Work order
Write out all of the records, keeping each one exactly as written.

Extracted material
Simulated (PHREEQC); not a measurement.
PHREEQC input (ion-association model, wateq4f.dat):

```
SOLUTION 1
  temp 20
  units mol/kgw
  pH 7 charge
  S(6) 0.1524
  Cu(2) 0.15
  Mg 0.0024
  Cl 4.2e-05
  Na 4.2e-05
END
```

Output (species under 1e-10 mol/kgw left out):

Answer box
Simulated (PHREEQC); not a measurement.
PHREEQC input (ion-association model, wateq4f.dat):

```
SOLUTION 1
  temp 20
  units mol/kgw
  pH 7 charge
  S(6) 0.1524
  Cu(2) 0.15
  Mg 0.0024
  Cl 4.2e-05
  Na 4.2e-05
END
```

Output (species under 1e-10 mol/kgw left out):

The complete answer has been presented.